----- Extracted records

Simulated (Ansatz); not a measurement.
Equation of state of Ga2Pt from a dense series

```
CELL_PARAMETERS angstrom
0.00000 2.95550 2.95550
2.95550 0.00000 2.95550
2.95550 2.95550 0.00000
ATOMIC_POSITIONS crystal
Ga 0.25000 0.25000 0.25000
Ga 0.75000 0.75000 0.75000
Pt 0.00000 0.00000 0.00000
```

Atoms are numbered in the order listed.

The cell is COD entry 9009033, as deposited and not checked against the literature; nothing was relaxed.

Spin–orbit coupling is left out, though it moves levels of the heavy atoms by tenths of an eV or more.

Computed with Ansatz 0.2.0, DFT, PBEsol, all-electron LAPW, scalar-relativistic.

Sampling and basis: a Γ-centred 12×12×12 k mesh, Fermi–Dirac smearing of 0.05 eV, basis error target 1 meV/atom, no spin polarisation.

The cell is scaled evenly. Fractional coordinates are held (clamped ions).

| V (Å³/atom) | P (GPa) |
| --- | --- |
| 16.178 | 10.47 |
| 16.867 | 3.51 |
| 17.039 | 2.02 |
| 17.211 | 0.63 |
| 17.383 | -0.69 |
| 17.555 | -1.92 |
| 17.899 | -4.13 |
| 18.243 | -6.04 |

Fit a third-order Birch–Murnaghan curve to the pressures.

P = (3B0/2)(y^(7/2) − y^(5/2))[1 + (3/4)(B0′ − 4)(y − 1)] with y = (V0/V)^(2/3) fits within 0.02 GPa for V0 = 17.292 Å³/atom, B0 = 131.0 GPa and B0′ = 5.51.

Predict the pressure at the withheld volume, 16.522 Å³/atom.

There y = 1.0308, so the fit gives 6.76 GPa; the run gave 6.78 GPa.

----------

Required action: Each line from the top of the records down to the one with "16.867 | 3.51 |" must be retyped exactly; include both ends and nothing else.

Written solution:
Simulated (Ansatz); not a measurement.
Equation of state of Ga2Pt from a dense series

```
CELL_PARAMETERS angstrom
0.00000 2.95550 2.95550
2.95550 0.00000 2.95550
2.95550 2.95550 0.00000
ATOMIC_POSITIONS crystal
Ga 0.25000 0.25000 0.25000
Ga 0.75000 0.75000 0.75000
Pt 0.00000 0.00000 0.00000
```

Atoms are numbered in the order listed.

The cell is COD entry 9009033, as deposited and not checked against the literature; nothing was relaxed.

Spin–orbit coupling is left out, though it moves levels of the heavy atoms by tenths of an eV or more.

Computed with Ansatz 0.2.0, DFT, PBEsol, all-electron LAPW, scalar-relativistic.

Sampling and basis: a Γ-centred 12×12×12 k mesh, Fermi–Dirac smearing of 0.05 eV, basis error target 1 meV/atom, no spin polarisation.

The cell is scaled evenly. Fractional coordinates are held (clamped ions).

| V (Å³/atom) | P (GPa) |
| --- | --- |
| 16.178 | 10.47 |
| 16.867 | 3.51 |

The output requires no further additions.